**Available data**
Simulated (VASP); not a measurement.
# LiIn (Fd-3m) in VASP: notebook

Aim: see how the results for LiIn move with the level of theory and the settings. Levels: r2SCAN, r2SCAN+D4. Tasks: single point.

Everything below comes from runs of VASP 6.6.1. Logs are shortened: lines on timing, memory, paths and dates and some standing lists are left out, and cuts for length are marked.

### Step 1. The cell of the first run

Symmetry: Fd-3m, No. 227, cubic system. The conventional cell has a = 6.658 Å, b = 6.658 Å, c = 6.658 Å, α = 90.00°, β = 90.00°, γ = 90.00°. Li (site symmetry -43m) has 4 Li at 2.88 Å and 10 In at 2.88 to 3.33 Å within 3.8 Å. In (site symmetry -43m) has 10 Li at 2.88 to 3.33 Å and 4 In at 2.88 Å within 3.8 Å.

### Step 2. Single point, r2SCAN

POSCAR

**Required action**
Would you restate exactly the lines of the material above, from its opening line through the line with "Aim: see how", and output only those?

**Your response**
Simulated (VASP); not a measurement.
# LiIn (Fd-3m) in VASP: notebook

Aim: see how the results for LiIn move with the level of theory and the settings. Levels: r2SCAN, r2SCAN+D4. Tasks: single point.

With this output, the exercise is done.